▶ Supplied records:
※ ※ ※
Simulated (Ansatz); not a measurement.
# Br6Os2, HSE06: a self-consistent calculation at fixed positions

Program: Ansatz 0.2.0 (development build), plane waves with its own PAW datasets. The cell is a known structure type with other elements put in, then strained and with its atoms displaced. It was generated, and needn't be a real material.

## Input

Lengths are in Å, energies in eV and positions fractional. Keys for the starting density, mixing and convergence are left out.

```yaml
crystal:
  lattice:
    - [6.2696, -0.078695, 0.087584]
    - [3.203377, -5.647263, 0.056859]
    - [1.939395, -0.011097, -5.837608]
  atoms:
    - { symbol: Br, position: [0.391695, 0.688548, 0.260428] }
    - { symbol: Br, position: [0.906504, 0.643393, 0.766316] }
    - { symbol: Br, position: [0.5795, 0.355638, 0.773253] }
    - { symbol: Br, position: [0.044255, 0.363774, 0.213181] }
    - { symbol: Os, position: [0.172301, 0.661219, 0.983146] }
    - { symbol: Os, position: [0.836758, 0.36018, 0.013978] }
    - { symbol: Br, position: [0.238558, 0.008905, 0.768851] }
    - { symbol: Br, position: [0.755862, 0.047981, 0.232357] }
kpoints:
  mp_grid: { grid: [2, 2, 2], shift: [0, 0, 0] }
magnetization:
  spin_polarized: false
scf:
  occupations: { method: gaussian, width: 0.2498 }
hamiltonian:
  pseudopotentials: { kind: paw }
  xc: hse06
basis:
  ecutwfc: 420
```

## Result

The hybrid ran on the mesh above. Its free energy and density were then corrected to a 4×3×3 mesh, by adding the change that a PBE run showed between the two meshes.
※ ※ ※

Please, starting with the first line of the material above, write out each line exactly and finish on the line that includes "# Br6Os2, HSE06: a".

▶ Written solution:
Simulated (Ansatz); not a measurement.
# Br6Os2, HSE06: a self-consistent calculation at fixed positions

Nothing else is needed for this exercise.